Output all records precisely as written.

• [Data section]:
* * * * *

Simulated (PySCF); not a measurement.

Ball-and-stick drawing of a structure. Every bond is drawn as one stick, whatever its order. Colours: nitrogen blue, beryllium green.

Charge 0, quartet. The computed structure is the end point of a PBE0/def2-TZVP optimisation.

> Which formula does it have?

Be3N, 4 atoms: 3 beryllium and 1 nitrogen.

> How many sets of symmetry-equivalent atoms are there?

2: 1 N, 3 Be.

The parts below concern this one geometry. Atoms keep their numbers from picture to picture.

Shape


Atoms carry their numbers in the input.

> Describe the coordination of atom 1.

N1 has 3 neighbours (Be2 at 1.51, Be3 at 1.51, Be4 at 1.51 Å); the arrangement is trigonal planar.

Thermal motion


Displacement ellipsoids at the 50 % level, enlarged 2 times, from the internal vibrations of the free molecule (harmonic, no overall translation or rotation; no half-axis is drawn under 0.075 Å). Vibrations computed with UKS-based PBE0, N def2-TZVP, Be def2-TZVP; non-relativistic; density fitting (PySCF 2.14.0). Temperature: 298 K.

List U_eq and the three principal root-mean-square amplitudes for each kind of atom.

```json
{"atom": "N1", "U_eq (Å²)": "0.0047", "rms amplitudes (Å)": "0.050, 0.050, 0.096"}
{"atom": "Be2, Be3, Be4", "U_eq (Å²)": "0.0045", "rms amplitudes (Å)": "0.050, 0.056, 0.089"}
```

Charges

* * * * *

• [Problem solution]:
Simulated (PySCF); not a measurement.

Ball-and-stick drawing of a structure. Every bond is drawn as one stick, whatever its order. Colours: nitrogen blue, beryllium green.

Charge 0, quartet. The computed structure is the end point of a PBE0/def2-TZVP optimisation.

> Which formula does it have?

Be3N, 4 atoms: 3 beryllium and 1 nitrogen.

> How many sets of symmetry-equivalent atoms are there?

2: 1 N, 3 Be.

The parts below concern this one geometry. Atoms keep their numbers from picture to picture.

Shape


Atoms carry their numbers in the input.

> Describe the coordination of atom 1.

N1 has 3 neighbours (Be2 at 1.51, Be3 at 1.51, Be4 at 1.51 Å); the arrangement is trigonal planar.

Thermal motion


Displacement ellipsoids at the 50 % level, enlarged 2 times, from the internal vibrations of the free molecule (harmonic, no overall translation or rotation; no half-axis is drawn under 0.075 Å). Vibrations computed with UKS-based PBE0, N def2-TZVP, Be def2-TZVP; non-relativistic; density fitting (PySCF 2.14.0). Temperature: 298 K.

List U_eq and the three principal root-mean-square amplitudes for each kind of atom.

```json
{"atom": "N1", "U_eq (Å²)": "0.0047", "rms amplitudes (Å)": "0.050, 0.050, 0.096"}
{"atom": "Be2, Be3, Be4", "U_eq (Å²)": "0.0045", "rms amplitudes (Å)": "0.050, 0.056, 0.089"}
```

Charges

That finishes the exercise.